◆ **Data section**
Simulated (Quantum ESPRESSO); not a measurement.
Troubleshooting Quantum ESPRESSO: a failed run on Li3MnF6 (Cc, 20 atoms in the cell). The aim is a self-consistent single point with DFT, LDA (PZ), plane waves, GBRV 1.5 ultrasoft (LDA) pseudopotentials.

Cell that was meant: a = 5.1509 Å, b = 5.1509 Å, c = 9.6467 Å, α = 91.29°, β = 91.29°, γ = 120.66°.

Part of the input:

◆ **Assignment**
Reproduce each entry precisely, so that nothing differs from the original.

◆ **Exercise answer**
Simulated (Quantum ESPRESSO); not a measurement.
Troubleshooting Quantum ESPRESSO: a failed run on Li3MnF6 (Cc, 20 atoms in the cell). The aim is a self-consistent single point with DFT, LDA (PZ), plane waves, GBRV 1.5 ultrasoft (LDA) pseudopotentials.

Cell that was meant: a = 5.1509 Å, b = 5.1509 Å, c = 9.6467 Å, α = 91.29°, β = 91.29°, γ = 120.66°.

Part of the input:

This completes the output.